→ **ENTRIES PROVIDED**:
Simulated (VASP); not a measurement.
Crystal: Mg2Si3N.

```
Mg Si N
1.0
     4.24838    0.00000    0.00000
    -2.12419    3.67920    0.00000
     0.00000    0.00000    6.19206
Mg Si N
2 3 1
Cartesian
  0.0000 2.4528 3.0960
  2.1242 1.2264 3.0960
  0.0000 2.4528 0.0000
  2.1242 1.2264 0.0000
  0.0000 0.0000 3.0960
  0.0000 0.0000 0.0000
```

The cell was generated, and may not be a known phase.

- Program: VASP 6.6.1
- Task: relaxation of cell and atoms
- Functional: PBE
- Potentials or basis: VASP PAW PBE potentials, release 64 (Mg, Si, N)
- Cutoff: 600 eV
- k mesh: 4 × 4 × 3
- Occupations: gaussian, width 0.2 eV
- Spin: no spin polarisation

→ **WORK ITEM**: In this exercise, repeat all entries exactly.

→ **EXERCISE RESULT**:
Simulated (VASP); not a measurement.
Crystal: Mg2Si3N.

```
Mg Si N
1.0
     4.24838    0.00000    0.00000
    -2.12419    3.67920    0.00000
     0.00000    0.00000    6.19206
Mg Si N
2 3 1
Cartesian
  0.0000 2.4528 3.0960
  2.1242 1.2264 3.0960
  0.0000 2.4528 0.0000
  2.1242 1.2264 0.0000
  0.0000 0.0000 3.0960
  0.0000 0.0000 0.0000
```

The cell was generated, and may not be a known phase.

- Program: VASP 6.6.1
- Task: relaxation of cell and atoms
- Functional: PBE
- Potentials or basis: VASP PAW PBE potentials, release 64 (Mg, Si, N)
- Cutoff: 600 eV
- k mesh: 4 × 4 × 3
- Occupations: gaussian, width 0.2 eV
- Spin: no spin polarisation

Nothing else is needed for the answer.